──────── Dataset extract

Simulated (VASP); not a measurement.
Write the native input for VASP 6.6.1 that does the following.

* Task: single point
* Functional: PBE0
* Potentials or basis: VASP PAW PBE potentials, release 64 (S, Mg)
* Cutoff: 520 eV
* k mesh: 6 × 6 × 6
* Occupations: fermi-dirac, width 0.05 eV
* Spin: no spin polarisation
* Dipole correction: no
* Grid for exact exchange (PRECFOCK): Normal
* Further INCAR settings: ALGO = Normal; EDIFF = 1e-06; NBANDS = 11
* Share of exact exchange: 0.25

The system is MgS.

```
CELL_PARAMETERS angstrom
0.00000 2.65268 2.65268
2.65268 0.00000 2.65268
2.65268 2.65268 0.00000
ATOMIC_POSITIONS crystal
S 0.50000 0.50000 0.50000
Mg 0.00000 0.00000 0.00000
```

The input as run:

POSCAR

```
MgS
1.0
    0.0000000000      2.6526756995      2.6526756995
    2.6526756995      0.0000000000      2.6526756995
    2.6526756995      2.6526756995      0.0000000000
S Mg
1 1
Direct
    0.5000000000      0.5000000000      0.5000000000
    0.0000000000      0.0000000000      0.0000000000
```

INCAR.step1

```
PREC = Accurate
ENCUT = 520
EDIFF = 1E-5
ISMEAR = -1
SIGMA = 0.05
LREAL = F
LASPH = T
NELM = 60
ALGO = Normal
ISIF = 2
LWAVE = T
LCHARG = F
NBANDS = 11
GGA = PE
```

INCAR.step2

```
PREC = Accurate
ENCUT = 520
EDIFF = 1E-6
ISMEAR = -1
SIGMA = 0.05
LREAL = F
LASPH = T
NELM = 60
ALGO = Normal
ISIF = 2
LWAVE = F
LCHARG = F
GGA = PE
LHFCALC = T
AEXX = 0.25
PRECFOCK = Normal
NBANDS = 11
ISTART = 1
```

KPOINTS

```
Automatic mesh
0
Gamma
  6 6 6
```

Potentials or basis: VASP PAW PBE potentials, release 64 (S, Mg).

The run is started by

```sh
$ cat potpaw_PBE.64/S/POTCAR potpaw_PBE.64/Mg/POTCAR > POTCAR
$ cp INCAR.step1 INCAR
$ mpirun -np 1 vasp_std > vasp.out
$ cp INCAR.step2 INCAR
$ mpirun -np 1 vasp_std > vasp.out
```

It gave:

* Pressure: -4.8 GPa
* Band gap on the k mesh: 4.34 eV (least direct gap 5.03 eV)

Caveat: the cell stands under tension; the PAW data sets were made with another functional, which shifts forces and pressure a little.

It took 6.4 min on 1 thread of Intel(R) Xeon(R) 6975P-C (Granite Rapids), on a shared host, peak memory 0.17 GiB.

────────────────

**Activity**
Each line from the beginning of the listing up to the line where "mesh: 6 × 6 × 6" appears needs to be given again exactly; please add nothing else.

**Exercise answer**
Simulated (VASP); not a measurement.
Write the native input for VASP 6.6.1 that does the following.

* Task: single point
* Functional: PBE0
* Potentials or basis: VASP PAW PBE potentials, release 64 (S, Mg)
* Cutoff: 520 eV
* k mesh: 6 × 6 × 6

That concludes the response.